*Assignment*: The records below must be duplicated exactly, character for character.

----- Data excerpts -----
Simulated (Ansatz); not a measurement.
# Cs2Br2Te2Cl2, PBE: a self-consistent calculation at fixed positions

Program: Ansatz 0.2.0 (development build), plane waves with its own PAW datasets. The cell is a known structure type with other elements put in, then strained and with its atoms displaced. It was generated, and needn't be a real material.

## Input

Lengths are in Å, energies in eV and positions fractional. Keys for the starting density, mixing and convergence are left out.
-----

*Your response*:
Simulated (Ansatz); not a measurement.
# Cs2Br2Te2Cl2, PBE: a self-consistent calculation at fixed positions

Program: Ansatz 0.2.0 (development build), plane waves with its own PAW datasets. The cell is a known structure type with other elements put in, then strained and with its atoms displaced. It was generated, and needn't be a real material.

## Input

Lengths are in Å, energies in eV and positions fractional. Keys for the starting density, mixing and convergence are left out.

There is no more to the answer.